## Requirement
Provide the material again, with every line intact and exact.

[Data extracts — start]

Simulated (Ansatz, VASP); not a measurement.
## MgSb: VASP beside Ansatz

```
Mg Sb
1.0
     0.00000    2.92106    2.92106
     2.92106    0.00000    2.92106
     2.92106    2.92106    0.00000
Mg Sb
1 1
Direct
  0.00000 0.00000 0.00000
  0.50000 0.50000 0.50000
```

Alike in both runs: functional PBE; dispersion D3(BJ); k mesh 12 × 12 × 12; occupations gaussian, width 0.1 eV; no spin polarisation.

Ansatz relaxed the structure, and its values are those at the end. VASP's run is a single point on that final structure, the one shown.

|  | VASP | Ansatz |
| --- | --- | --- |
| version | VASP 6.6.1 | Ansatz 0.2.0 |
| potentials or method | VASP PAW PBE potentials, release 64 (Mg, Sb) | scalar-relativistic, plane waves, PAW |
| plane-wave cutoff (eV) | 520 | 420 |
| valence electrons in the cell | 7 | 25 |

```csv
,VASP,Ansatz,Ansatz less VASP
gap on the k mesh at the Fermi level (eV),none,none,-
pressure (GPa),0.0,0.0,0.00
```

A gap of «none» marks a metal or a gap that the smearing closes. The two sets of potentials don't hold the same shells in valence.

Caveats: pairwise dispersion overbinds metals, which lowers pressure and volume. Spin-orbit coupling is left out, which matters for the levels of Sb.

[Data extracts — finish]

## Worked solution
Simulated (Ansatz, VASP); not a measurement.
## MgSb: VASP beside Ansatz

```
Mg Sb
1.0
     0.00000    2.92106    2.92106
     2.92106    0.00000    2.92106
     2.92106    2.92106    0.00000
Mg Sb
1 1
Direct
  0.00000 0.00000 0.00000
  0.50000 0.50000 0.50000
```

Alike in both runs: functional PBE; dispersion D3(BJ); k mesh 12 × 12 × 12; occupations gaussian, width 0.1 eV; no spin polarisation.

Ansatz relaxed the structure, and its values are those at the end. VASP's run is a single point on that final structure, the one shown.

|  | VASP | Ansatz |
| --- | --- | --- |
| version | VASP 6.6.1 | Ansatz 0.2.0 |
| potentials or method | VASP PAW PBE potentials, release 64 (Mg, Sb) | scalar-relativistic, plane waves, PAW |
| plane-wave cutoff (eV) | 520 | 420 |
| valence electrons in the cell | 7 | 25 |

```csv
,VASP,Ansatz,Ansatz less VASP
gap on the k mesh at the Fermi level (eV),none,none,-
pressure (GPa),0.0,0.0,0.00
```

A gap of «none» marks a metal or a gap that the smearing closes. The two sets of potentials don't hold the same shells in valence.

Caveats: pairwise dispersion overbinds metals, which lowers pressure and volume. Spin-orbit coupling is left out, which matters for the levels of Sb.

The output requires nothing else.